----------------------------------------

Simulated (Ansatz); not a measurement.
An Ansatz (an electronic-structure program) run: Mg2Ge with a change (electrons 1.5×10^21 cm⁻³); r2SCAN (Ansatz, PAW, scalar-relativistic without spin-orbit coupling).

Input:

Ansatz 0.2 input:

----------------------------------------

> [Assigned task]
Each line in the material above should be repeated exactly.

> [Your solution]
Simulated (Ansatz); not a measurement.
An Ansatz (an electronic-structure program) run: Mg2Ge with a change (electrons 1.5×10^21 cm⁻³); r2SCAN (Ansatz, PAW, scalar-relativistic without spin-orbit coupling).

Input:

Ansatz 0.2 input:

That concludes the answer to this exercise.